From the first line of the records through the line containing "Wanted: forces, levels", retype every line exactly and nothing else.

▬▬▬▬▬▬
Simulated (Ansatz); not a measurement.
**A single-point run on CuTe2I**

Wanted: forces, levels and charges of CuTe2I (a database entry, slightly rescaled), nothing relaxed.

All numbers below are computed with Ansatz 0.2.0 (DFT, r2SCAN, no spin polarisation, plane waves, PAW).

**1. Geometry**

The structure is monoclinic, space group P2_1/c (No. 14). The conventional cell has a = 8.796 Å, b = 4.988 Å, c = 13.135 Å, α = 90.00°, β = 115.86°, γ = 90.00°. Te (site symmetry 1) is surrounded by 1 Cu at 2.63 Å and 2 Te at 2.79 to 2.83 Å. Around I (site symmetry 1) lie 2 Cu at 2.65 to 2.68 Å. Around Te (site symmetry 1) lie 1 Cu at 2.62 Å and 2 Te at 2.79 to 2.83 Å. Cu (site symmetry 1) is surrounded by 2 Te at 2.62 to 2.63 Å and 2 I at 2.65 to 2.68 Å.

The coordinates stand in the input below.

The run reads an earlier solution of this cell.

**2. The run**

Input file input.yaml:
▬▬▬▬▬▬

» **Your response**:
Simulated (Ansatz); not a measurement.
**A single-point run on CuTe2I**

Wanted: forces, levels and charges of CuTe2I (a database entry, slightly rescaled), nothing relaxed.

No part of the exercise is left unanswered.